PROVIDED MATERIAL
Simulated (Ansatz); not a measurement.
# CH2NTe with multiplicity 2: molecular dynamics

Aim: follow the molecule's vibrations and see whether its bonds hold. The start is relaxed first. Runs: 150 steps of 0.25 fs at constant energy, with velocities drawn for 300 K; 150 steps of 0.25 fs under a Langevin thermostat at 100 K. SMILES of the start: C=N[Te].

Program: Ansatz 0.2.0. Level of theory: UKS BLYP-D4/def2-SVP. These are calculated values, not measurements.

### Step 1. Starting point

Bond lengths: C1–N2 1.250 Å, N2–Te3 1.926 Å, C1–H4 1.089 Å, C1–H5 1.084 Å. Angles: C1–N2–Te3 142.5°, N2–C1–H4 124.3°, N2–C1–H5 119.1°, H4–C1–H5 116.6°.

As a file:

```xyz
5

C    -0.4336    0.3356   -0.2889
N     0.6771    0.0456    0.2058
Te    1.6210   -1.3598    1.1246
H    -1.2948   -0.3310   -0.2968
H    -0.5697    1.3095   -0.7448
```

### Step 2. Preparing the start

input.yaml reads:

WORK REQUEST
Retype the data in full and match it exactly.

TASK RESPONSE
Simulated (Ansatz); not a measurement.
# CH2NTe with multiplicity 2: molecular dynamics

Aim: follow the molecule's vibrations and see whether its bonds hold. The start is relaxed first. Runs: 150 steps of 0.25 fs at constant energy, with velocities drawn for 300 K; 150 steps of 0.25 fs under a Langevin thermostat at 100 K. SMILES of the start: C=N[Te].

Program: Ansatz 0.2.0. Level of theory: UKS BLYP-D4/def2-SVP. These are calculated values, not measurements.

### Step 1. Starting point

Bond lengths: C1–N2 1.250 Å, N2–Te3 1.926 Å, C1–H4 1.089 Å, C1–H5 1.084 Å. Angles: C1–N2–Te3 142.5°, N2–C1–H4 124.3°, N2–C1–H5 119.1°, H4–C1–H5 116.6°.

As a file:

```xyz
5

C    -0.4336    0.3356   -0.2889
N     0.6771    0.0456    0.2058
Te    1.6210   -1.3598    1.1246
H    -1.2948   -0.3310   -0.2968
H    -0.5697    1.3095   -0.7448
```

### Step 2. Preparing the start

input.yaml reads:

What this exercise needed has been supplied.